Retype all of the data shown below, keeping every character the same.

####################
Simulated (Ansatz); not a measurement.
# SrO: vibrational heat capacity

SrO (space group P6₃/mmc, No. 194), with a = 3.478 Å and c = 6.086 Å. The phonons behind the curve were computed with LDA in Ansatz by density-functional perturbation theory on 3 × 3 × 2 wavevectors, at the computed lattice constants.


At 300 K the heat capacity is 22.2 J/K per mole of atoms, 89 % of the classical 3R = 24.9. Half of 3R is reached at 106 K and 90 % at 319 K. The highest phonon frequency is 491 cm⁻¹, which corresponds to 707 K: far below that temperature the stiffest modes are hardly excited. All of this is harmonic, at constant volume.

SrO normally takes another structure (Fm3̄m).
####################

§ **Answer section**:
Simulated (Ansatz); not a measurement.
# SrO: vibrational heat capacity

SrO (space group P6₃/mmc, No. 194), with a = 3.478 Å and c = 6.086 Å. The phonons behind the curve were computed with LDA in Ansatz by density-functional perturbation theory on 3 × 3 × 2 wavevectors, at the computed lattice constants.


At 300 K the heat capacity is 22.2 J/K per mole of atoms, 89 % of the classical 3R = 24.9. Half of 3R is reached at 106 K and 90 % at 319 K. The highest phonon frequency is 491 cm⁻¹, which corresponds to 707 K: far below that temperature the stiffest modes are hardly excited. All of this is harmonic, at constant volume.

SrO normally takes another structure (Fm3̄m).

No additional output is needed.